■ ■ ■

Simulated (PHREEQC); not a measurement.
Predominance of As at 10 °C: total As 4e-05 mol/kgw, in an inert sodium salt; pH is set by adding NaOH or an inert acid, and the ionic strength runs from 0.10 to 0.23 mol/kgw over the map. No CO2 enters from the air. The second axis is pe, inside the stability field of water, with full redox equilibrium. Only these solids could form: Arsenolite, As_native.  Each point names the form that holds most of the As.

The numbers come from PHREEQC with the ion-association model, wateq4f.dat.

■ ■ ■

- [Brief]
Repeat every line of the data, exactly and in full.

- [Exercise output]
Simulated (PHREEQC); not a measurement.
Predominance of As at 10 °C: total As 4e-05 mol/kgw, in an inert sodium salt; pH is set by adding NaOH or an inert acid, and the ionic strength runs from 0.10 to 0.23 mol/kgw over the map. No CO2 enters from the air. The second axis is pe, inside the stability field of water, with full redox equilibrium. Only these solids could form: Arsenolite, As_native.  Each point names the form that holds most of the As.

The numbers come from PHREEQC with the ion-association model, wateq4f.dat.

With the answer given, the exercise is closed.